Top of Study material

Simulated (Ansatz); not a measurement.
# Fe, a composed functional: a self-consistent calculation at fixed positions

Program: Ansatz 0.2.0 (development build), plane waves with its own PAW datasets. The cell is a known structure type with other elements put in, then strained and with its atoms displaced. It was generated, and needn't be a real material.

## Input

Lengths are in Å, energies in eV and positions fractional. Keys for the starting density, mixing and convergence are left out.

Bottom of Study material

*Work task*
Copy out all of the data exactly, leaving nothing out.

*Your response*
Simulated (Ansatz); not a measurement.
# Fe, a composed functional: a self-consistent calculation at fixed positions

Program: Ansatz 0.2.0 (development build), plane waves with its own PAW datasets. The cell is a known structure type with other elements put in, then strained and with its atoms displaced. It was generated, and needn't be a real material.

## Input

Lengths are in Å, energies in eV and positions fractional. Keys for the starting density, mixing and convergence are left out.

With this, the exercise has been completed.